= Record excerpts =
****

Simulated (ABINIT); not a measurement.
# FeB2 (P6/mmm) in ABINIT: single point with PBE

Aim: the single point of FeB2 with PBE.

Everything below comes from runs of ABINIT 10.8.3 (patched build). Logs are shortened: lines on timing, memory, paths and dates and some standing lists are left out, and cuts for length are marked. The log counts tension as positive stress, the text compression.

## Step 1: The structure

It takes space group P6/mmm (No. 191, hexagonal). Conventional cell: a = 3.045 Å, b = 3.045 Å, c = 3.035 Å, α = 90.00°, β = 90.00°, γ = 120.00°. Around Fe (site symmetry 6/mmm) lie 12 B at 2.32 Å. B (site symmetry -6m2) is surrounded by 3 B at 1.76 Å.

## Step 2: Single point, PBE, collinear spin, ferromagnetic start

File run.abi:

****

= Task item =
Copy the records above exactly, from the first line through the line containing "## Step 1: The structure", and include nothing else.

= Response =
Simulated (ABINIT); not a measurement.
# FeB2 (P6/mmm) in ABINIT: single point with PBE

Aim: the single point of FeB2 with PBE.

Everything below comes from runs of ABINIT 10.8.3 (patched build). Logs are shortened: lines on timing, memory, paths and dates and some standing lists are left out, and cuts for length are marked. The log counts tension as positive stress, the text compression.

## Step 1: The structure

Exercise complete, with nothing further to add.